- Supplied information
'''

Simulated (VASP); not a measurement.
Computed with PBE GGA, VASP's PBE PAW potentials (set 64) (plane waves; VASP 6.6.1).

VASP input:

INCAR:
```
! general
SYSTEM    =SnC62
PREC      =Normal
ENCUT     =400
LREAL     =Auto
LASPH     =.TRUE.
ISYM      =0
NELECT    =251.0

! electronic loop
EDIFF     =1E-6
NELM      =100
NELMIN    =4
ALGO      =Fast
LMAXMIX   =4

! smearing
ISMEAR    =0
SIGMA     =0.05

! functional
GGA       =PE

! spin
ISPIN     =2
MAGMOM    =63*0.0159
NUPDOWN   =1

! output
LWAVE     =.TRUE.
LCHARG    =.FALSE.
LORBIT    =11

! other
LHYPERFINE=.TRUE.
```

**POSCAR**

'''

- Work instruction
Could you reproduce every line of the listing exactly?

- Answer space
Simulated (VASP); not a measurement.
Computed with PBE GGA, VASP's PBE PAW potentials (set 64) (plane waves; VASP 6.6.1).

VASP input:

INCAR:
```
! general
SYSTEM    =SnC62
PREC      =Normal
ENCUT     =400
LREAL     =Auto
LASPH     =.TRUE.
ISYM      =0
NELECT    =251.0

! electronic loop
EDIFF     =1E-6
NELM      =100
NELMIN    =4
ALGO      =Fast
LMAXMIX   =4

! smearing
ISMEAR    =0
SIGMA     =0.05

! functional
GGA       =PE

! spin
ISPIN     =2
MAGMOM    =63*0.0159
NUPDOWN   =1

! output
LWAVE     =.TRUE.
LCHARG    =.FALSE.
LORBIT    =11

! other
LHYPERFINE=.TRUE.
```

**POSCAR**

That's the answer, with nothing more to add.